____ SOURCE DATA

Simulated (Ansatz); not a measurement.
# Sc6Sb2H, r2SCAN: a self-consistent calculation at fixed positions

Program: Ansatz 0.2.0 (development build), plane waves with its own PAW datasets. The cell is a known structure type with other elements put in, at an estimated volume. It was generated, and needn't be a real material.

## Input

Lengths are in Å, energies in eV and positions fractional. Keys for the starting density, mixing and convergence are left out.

________

REQUIRED ACTION
All of the material above should be restated verbatim.

RESULT
Simulated (Ansatz); not a measurement.
# Sc6Sb2H, r2SCAN: a self-consistent calculation at fixed positions

Program: Ansatz 0.2.0 (development build), plane waves with its own PAW datasets. The cell is a known structure type with other elements put in, at an estimated volume. It was generated, and needn't be a real material.

## Input

Lengths are in Å, energies in eV and positions fractional. Keys for the starting density, mixing and convergence are left out.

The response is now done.